# Work task
For the entries that follow, restate word for word the line containing "Aim: the NMR", the line containing "Method: GFN2-xTB search", and every line that lies between them.

:: Information supplied

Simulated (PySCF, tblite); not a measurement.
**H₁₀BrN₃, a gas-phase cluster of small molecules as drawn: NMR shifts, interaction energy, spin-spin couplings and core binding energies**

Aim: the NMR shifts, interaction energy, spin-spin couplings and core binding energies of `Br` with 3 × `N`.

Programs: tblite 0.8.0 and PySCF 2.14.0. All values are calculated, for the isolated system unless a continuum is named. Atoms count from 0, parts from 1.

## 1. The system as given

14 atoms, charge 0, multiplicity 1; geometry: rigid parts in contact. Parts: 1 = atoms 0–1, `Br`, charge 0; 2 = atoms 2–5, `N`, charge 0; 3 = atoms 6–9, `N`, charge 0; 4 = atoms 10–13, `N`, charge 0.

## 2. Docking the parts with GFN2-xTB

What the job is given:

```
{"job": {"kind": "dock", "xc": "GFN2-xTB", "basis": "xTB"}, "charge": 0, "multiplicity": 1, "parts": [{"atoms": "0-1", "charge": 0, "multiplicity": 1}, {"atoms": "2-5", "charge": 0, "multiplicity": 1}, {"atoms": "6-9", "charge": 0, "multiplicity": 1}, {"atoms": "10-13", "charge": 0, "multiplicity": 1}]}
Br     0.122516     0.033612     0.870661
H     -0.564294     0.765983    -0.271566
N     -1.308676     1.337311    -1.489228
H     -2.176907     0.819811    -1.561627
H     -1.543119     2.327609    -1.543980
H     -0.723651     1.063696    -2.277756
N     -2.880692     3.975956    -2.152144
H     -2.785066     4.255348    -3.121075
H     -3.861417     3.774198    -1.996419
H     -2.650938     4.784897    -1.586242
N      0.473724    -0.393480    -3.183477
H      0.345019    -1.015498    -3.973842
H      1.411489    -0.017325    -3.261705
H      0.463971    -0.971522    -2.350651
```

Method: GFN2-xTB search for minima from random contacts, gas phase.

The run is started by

::::

# Written response
Aim: the NMR shifts, interaction energy, spin-spin couplings and core binding energies of `Br` with 3 × `N`.

Programs: tblite 0.8.0 and PySCF 2.14.0. All values are calculated, for the isolated system unless a continuum is named. Atoms count from 0, parts from 1.

## 1. The system as given

14 atoms, charge 0, multiplicity 1; geometry: rigid parts in contact. Parts: 1 = atoms 0–1, `Br`, charge 0; 2 = atoms 2–5, `N`, charge 0; 3 = atoms 6–9, `N`, charge 0; 4 = atoms 10–13, `N`, charge 0.

## 2. Docking the parts with GFN2-xTB

What the job is given:

```
{"job": {"kind": "dock", "xc": "GFN2-xTB", "basis": "xTB"}, "charge": 0, "multiplicity": 1, "parts": [{"atoms": "0-1", "charge": 0, "multiplicity": 1}, {"atoms": "2-5", "charge": 0, "multiplicity": 1}, {"atoms": "6-9", "charge": 0, "multiplicity": 1}, {"atoms": "10-13", "charge": 0, "multiplicity": 1}]}
Br     0.122516     0.033612     0.870661
H     -0.564294     0.765983    -0.271566
N     -1.308676     1.337311    -1.489228
H     -2.176907     0.819811    -1.561627
H     -1.543119     2.327609    -1.543980
H     -0.723651     1.063696    -2.277756
N     -2.880692     3.975956    -2.152144
H     -2.785066     4.255348    -3.121075
H     -3.861417     3.774198    -1.996419
H     -2.650938     4.784897    -1.586242
N      0.473724    -0.393480    -3.183477
H      0.345019    -1.015498    -3.973842
H      1.411489    -0.017325    -3.261705
H      0.463971    -0.971522    -2.350651
```

Method: GFN2-xTB search for minima from random contacts, gas phase.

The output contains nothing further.